- _Assigned task_
The answer is to be an exact copy of the lines below running from the line with "# SnAs (Fm-3m): scan" down to the line with "### 2 The code", both ends included, and nothing more.

- _Entries supplied_

•••••

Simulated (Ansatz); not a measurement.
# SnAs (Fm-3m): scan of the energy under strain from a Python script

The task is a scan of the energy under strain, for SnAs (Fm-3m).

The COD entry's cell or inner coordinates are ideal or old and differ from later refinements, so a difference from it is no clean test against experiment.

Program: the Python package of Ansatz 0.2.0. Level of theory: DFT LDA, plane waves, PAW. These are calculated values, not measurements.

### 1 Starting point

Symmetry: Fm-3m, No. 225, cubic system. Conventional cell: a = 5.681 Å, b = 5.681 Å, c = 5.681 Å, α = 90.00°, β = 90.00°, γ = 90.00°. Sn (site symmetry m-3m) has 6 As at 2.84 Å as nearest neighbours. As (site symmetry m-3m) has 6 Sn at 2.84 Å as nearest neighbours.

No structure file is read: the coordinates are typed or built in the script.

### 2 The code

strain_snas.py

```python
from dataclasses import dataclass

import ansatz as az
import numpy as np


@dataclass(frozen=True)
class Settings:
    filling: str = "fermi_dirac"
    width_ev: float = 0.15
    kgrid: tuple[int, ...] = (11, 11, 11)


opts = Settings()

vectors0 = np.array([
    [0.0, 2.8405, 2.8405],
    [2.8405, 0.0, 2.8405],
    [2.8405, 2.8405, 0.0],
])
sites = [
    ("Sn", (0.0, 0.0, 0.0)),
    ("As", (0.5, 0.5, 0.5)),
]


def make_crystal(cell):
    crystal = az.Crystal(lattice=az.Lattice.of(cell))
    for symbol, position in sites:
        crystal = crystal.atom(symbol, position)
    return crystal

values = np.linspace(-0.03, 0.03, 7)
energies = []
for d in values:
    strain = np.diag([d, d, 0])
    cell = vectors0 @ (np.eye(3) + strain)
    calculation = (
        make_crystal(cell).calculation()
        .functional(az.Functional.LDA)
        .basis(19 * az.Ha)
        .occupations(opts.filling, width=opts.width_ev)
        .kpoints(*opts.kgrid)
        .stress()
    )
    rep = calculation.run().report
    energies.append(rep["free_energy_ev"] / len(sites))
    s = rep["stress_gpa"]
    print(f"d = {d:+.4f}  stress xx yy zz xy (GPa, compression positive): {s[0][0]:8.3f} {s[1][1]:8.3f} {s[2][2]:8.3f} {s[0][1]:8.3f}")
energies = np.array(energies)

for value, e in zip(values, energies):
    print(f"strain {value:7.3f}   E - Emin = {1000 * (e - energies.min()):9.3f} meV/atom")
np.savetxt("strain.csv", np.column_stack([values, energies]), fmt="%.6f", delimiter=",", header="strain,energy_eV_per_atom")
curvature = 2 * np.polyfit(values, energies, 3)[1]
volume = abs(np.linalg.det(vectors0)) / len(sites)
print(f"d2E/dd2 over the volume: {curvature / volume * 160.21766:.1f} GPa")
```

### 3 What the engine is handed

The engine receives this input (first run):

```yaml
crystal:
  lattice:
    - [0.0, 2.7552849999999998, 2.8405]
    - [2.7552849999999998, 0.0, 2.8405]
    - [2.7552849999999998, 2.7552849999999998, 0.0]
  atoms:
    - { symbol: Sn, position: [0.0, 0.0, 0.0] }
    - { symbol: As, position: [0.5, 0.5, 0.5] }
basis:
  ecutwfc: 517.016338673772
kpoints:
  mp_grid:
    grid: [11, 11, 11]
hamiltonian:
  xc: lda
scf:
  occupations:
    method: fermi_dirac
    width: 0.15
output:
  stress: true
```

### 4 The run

•••••

- _Written answer_
# SnAs (Fm-3m): scan of the energy under strain from a Python script

The task is a scan of the energy under strain, for SnAs (Fm-3m).

The COD entry's cell or inner coordinates are ideal or old and differ from later refinements, so a difference from it is no clean test against experiment.

Program: the Python package of Ansatz 0.2.0. Level of theory: DFT LDA, plane waves, PAW. These are calculated values, not measurements.

### 1 Starting point

Symmetry: Fm-3m, No. 225, cubic system. Conventional cell: a = 5.681 Å, b = 5.681 Å, c = 5.681 Å, α = 90.00°, β = 90.00°, γ = 90.00°. Sn (site symmetry m-3m) has 6 As at 2.84 Å as nearest neighbours. As (site symmetry m-3m) has 6 Sn at 2.84 Å as nearest neighbours.

No structure file is read: the coordinates are typed or built in the script.

### 2 The code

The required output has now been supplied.